▸ **Assignment**: Once you find the line with "- k-points at the start of the run: 63" in the data that follows, repeat it and every line after it exactly, through the line with "17.3 | 0.55 |".

*****

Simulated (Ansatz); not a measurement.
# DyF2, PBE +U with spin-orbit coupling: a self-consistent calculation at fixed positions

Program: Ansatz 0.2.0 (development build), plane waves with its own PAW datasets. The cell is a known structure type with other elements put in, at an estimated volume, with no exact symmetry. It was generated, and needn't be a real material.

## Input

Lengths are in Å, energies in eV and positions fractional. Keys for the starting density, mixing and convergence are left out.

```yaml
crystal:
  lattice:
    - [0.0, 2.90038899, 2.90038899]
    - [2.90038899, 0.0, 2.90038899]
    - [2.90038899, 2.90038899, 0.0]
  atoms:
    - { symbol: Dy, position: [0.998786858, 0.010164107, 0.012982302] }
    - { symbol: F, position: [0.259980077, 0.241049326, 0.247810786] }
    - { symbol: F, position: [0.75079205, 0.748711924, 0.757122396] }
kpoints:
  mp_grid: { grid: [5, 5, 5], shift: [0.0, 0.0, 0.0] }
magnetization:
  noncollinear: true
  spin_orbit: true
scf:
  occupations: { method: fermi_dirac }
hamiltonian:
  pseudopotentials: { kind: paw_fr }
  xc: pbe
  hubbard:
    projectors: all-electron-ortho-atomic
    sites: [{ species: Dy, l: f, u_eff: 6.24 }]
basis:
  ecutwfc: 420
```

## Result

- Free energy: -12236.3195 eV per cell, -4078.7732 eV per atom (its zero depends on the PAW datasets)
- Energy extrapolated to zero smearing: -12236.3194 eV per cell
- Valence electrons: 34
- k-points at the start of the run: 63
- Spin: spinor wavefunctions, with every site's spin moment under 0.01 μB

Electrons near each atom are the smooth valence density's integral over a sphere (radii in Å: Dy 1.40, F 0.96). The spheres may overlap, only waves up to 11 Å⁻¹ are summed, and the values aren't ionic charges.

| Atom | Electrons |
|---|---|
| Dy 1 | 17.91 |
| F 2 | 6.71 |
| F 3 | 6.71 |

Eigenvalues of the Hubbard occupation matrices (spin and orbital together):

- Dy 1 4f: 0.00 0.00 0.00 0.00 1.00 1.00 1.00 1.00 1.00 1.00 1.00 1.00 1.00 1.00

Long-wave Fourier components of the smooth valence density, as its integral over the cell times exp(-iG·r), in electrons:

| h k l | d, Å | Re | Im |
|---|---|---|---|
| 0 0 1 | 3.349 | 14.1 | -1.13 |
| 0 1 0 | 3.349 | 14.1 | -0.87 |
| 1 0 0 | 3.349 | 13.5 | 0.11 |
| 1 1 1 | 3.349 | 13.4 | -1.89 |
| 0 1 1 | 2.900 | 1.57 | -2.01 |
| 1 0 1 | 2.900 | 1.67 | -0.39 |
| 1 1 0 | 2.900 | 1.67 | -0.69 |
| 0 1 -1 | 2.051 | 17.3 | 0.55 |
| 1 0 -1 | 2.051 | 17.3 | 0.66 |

*****

▸ **Result**:
- k-points at the start of the run: 63
- Spin: spinor wavefunctions, with every site's spin moment under 0.01 μB

Electrons near each atom are the smooth valence density's integral over a sphere (radii in Å: Dy 1.40, F 0.96). The spheres may overlap, only waves up to 11 Å⁻¹ are summed, and the values aren't ionic charges.

| Atom | Electrons |
|---|---|
| Dy 1 | 17.91 |
| F 2 | 6.71 |
| F 3 | 6.71 |

Eigenvalues of the Hubbard occupation matrices (spin and orbital together):

- Dy 1 4f: 0.00 0.00 0.00 0.00 1.00 1.00 1.00 1.00 1.00 1.00 1.00 1.00 1.00 1.00

Long-wave Fourier components of the smooth valence density, as its integral over the cell times exp(-iG·r), in electrons:

| h k l | d, Å | Re | Im |
|---|---|---|---|
| 0 0 1 | 3.349 | 14.1 | -1.13 |
| 0 1 0 | 3.349 | 14.1 | -0.87 |
| 1 0 0 | 3.349 | 13.5 | 0.11 |
| 1 1 1 | 3.349 | 13.4 | -1.89 |
| 0 1 1 | 2.900 | 1.57 | -2.01 |
| 1 0 1 | 2.900 | 1.67 | -0.39 |
| 1 1 0 | 2.900 | 1.67 | -0.69 |
| 0 1 -1 | 2.051 | 17.3 | 0.55 |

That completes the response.